Information shown Block Start
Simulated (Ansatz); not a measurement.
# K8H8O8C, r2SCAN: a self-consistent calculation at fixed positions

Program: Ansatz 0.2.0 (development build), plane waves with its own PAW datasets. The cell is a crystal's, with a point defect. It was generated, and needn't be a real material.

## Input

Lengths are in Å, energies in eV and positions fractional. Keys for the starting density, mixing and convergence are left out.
Information shown Block End

Word for word, repeat the data from its first line through the line with "# K8H8O8C, r2SCAN: a", including both of those lines and no others.

Task solution:
Simulated (Ansatz); not a measurement.
# K8H8O8C, r2SCAN: a self-consistent calculation at fixed positions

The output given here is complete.